WORK TASK: Each entry in the material below should be reproduced exactly.

▼▼▼
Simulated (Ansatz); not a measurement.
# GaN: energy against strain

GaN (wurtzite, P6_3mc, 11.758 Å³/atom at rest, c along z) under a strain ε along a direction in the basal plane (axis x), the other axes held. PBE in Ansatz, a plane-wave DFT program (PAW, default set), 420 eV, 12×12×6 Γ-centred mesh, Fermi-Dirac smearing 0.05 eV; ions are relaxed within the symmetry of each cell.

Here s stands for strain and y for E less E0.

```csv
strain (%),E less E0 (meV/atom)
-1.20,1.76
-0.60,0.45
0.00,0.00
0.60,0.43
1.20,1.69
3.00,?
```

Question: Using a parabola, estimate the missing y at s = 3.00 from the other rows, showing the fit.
▲▲▲

EXERCISE RESULT:
Simulated (Ansatz); not a measurement.
# GaN: energy against strain

GaN (wurtzite, P6_3mc, 11.758 Å³/atom at rest, c along z) under a strain ε along a direction in the basal plane (axis x), the other axes held. PBE in Ansatz, a plane-wave DFT program (PAW, default set), 420 eV, 12×12×6 Γ-centred mesh, Fermi-Dirac smearing 0.05 eV; ions are relaxed within the symmetry of each cell.

Here s stands for strain and y for E less E0.

```csv
strain (%),E less E0 (meV/atom)
-1.20,1.76
-0.60,0.45
0.00,0.00
0.60,0.43
1.20,1.69
3.00,?
```

Question: Using a parabola, estimate the missing y at s = 3.00 from the other rows, showing the fit.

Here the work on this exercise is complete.